> Work instruction
Each line from the beginning of the data below through the line containing "Ansatz 0.2.0; DFT" should be repeated exactly, please.

%%

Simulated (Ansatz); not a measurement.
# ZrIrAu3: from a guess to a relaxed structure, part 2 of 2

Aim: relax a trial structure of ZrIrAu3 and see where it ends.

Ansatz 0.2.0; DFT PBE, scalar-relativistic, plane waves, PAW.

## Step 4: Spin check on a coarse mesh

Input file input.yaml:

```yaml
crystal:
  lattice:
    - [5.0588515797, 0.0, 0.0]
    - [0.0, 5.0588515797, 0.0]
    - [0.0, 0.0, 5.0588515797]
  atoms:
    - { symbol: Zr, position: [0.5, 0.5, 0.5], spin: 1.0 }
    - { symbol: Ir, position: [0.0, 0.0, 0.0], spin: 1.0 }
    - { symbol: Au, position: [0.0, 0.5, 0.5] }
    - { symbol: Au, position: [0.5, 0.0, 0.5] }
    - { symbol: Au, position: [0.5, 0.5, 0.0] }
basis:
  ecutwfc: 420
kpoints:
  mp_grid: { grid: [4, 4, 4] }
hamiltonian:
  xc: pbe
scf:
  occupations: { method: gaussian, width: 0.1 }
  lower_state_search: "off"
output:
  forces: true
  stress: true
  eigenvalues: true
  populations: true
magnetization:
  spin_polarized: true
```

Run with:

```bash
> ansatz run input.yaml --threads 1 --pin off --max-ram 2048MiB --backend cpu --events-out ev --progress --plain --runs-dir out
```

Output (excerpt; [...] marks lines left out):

%%

> Task solution
Simulated (Ansatz); not a measurement.
# ZrIrAu3: from a guess to a relaxed structure, part 2 of 2

Aim: relax a trial structure of ZrIrAu3 and see where it ends.

Ansatz 0.2.0; DFT PBE, scalar-relativistic, plane waves, PAW.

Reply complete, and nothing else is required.